- [Work order]:
Write out, from the entries below, exactly the lines that run between the lines holding "- method: DFT, PBEsol, plane" and "Fig. 1: The", inclusive, and stop there.

- [Supplied records]:
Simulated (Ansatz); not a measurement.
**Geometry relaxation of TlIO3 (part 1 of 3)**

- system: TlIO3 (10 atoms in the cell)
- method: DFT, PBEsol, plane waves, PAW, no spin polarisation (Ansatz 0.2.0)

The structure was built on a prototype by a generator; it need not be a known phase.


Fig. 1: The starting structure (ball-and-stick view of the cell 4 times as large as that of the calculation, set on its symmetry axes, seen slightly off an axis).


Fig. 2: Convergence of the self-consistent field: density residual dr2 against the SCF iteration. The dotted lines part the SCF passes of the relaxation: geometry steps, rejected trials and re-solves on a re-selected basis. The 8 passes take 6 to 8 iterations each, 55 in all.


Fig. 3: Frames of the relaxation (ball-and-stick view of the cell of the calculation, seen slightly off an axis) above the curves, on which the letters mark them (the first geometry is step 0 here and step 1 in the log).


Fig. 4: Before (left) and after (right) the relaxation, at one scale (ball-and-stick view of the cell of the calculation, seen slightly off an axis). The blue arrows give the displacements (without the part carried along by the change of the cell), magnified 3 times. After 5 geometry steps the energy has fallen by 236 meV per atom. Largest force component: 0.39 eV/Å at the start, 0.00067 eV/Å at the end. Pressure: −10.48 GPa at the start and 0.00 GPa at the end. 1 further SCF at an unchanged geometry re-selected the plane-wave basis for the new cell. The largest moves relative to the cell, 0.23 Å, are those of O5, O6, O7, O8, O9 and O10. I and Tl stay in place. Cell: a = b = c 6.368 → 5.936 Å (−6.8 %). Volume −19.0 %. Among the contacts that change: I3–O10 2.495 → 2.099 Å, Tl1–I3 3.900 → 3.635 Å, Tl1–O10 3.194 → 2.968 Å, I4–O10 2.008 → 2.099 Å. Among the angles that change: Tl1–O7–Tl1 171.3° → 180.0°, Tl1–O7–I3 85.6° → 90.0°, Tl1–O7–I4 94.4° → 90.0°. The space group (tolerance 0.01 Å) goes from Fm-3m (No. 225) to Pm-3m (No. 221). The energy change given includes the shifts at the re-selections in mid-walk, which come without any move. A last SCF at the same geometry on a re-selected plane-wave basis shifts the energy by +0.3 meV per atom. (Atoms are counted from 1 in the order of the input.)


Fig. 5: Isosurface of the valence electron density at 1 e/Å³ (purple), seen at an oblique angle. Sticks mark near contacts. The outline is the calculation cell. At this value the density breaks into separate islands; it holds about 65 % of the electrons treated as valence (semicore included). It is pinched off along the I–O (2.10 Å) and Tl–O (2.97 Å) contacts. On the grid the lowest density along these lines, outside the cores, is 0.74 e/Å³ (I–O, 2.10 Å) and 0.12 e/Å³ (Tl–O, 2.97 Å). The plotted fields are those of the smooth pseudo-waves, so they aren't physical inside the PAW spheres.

- [Written answer]:
- method: DFT, PBEsol, plane waves, PAW, no spin polarisation (Ansatz 0.2.0)

The structure was built on a prototype by a generator; it need not be a known phase.


Fig. 1: The starting structure (ball-and-stick view of the cell 4 times as large as that of the calculation, set on its symmetry axes, seen slightly off an axis).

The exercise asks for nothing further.